§ **ASSIGNED TASK**: Reproduce the entire listing word for word.

§ **MATERIAL SUPPLIED**:
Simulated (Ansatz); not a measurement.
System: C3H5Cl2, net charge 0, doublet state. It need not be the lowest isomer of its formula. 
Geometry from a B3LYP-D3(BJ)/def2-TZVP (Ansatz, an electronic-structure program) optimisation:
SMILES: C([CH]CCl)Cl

§ **RESULT**:
Simulated (Ansatz); not a measurement.
System: C3H5Cl2, net charge 0, doublet state. It need not be the lowest isomer of its formula. 
Geometry from a B3LYP-D3(BJ)/def2-TZVP (Ansatz, an electronic-structure program) optimisation:
SMILES: C([CH]CCl)Cl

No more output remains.